Brief: Take the entries that follow and return exactly the lines from the one holding "Si₂H₆O₃, computed with" through the one holding "It belongs to", both included. Nothing else is needed.

The data:

-------

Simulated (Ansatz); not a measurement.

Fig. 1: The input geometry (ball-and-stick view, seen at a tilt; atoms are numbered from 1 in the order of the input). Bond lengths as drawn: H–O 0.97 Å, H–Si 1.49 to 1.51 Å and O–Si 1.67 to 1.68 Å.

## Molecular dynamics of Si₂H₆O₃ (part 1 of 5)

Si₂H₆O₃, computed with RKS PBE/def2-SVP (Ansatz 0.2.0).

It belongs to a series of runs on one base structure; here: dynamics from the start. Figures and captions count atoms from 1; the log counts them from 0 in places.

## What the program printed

-------

Problem solution:
Si₂H₆O₃, computed with RKS PBE/def2-SVP (Ansatz 0.2.0).

It belongs to a series of runs on one base structure; here: dynamics from the start. Figures and captions count atoms from 1; the log counts them from 0 in places.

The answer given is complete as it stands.